*****

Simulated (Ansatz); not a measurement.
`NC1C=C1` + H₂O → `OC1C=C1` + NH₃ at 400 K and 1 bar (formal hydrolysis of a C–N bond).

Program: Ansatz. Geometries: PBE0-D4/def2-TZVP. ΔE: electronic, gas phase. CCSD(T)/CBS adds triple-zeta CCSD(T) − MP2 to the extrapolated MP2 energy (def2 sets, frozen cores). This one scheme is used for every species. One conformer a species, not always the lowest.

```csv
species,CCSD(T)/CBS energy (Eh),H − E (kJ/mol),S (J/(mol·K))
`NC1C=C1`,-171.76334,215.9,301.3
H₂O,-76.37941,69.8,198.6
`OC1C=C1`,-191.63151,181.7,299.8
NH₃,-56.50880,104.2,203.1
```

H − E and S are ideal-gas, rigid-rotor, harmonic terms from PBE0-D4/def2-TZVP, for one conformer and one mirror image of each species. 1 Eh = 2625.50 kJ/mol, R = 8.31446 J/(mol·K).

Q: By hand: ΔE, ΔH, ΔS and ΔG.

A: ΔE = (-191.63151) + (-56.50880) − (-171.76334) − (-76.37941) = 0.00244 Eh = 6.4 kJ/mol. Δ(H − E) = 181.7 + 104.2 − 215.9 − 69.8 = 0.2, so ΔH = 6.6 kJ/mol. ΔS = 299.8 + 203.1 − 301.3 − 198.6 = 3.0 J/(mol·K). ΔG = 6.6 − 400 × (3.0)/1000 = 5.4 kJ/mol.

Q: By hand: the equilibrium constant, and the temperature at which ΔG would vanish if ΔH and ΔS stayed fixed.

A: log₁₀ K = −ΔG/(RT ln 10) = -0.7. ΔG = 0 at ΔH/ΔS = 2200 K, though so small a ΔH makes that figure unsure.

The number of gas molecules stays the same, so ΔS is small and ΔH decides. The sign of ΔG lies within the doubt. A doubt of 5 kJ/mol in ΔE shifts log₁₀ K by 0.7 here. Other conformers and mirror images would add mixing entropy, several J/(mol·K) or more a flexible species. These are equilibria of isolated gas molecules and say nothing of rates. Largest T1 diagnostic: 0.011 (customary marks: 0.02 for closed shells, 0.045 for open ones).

*****

* WORK REQUEST
Going down the listing above, begin printing at the line with "Q: By hand: ΔE, ΔH, ΔS and ΔG." and finish with the line with "A: log₁₀ K = −ΔG/(RT", exactly as they appear.

* YOUR SOLUTION
Q: By hand: ΔE, ΔH, ΔS and ΔG.

A: ΔE = (-191.63151) + (-56.50880) − (-171.76334) − (-76.37941) = 0.00244 Eh = 6.4 kJ/mol. Δ(H − E) = 181.7 + 104.2 − 215.9 − 69.8 = 0.2, so ΔH = 6.6 kJ/mol. ΔS = 299.8 + 203.1 − 301.3 − 198.6 = 3.0 J/(mol·K). ΔG = 6.6 − 400 × (3.0)/1000 = 5.4 kJ/mol.

Q: By hand: the equilibrium constant, and the temperature at which ΔG would vanish if ΔH and ΔS stayed fixed.

A: log₁₀ K = −ΔG/(RT ln 10) = -0.7. ΔG = 0 at ΔH/ΔS = 2200 K, though so small a ΔH makes that figure unsure.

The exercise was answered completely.